_Exercise_. Locate the line bearing "Numerical settings: plane-wave" in the material below, then reproduce it and each following line up to and including the line bearing "Cost on a shared".

_Data extracts_.
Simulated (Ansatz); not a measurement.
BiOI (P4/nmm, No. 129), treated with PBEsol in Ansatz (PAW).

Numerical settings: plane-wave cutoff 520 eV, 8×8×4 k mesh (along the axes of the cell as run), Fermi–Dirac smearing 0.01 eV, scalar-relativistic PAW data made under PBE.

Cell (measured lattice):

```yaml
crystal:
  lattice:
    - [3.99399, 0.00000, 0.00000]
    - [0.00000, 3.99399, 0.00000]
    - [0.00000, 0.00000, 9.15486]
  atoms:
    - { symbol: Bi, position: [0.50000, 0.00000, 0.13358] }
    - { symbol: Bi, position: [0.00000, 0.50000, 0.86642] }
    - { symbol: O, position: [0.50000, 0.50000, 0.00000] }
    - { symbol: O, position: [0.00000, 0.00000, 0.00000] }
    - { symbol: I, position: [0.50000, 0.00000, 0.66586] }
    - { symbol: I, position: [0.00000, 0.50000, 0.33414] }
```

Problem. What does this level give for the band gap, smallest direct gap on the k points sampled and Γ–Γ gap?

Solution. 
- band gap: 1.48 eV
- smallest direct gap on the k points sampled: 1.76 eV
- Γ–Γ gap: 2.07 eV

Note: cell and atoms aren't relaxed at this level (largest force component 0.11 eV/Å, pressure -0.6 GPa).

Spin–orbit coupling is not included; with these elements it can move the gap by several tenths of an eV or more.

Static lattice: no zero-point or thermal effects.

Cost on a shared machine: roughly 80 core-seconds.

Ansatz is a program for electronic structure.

_Exercise solution_.
Numerical settings: plane-wave cutoff 520 eV, 8×8×4 k mesh (along the axes of the cell as run), Fermi–Dirac smearing 0.01 eV, scalar-relativistic PAW data made under PBE.

Cell (measured lattice):

```yaml
crystal:
  lattice:
    - [3.99399, 0.00000, 0.00000]
    - [0.00000, 3.99399, 0.00000]
    - [0.00000, 0.00000, 9.15486]
  atoms:
    - { symbol: Bi, position: [0.50000, 0.00000, 0.13358] }
    - { symbol: Bi, position: [0.00000, 0.50000, 0.86642] }
    - { symbol: O, position: [0.50000, 0.50000, 0.00000] }
    - { symbol: O, position: [0.00000, 0.00000, 0.00000] }
    - { symbol: I, position: [0.50000, 0.00000, 0.66586] }
    - { symbol: I, position: [0.00000, 0.50000, 0.33414] }
```

Problem. What does this level give for the band gap, smallest direct gap on the k points sampled and Γ–Γ gap?

Solution. 
- band gap: 1.48 eV
- smallest direct gap on the k points sampled: 1.76 eV
- Γ–Γ gap: 2.07 eV

Note: cell and atoms aren't relaxed at this level (largest force component 0.11 eV/Å, pressure -0.6 GPa).

Spin–orbit coupling is not included; with these elements it can move the gap by several tenths of an eV or more.

Static lattice: no zero-point or thermal effects.

Cost on a shared machine: roughly 80 core-seconds.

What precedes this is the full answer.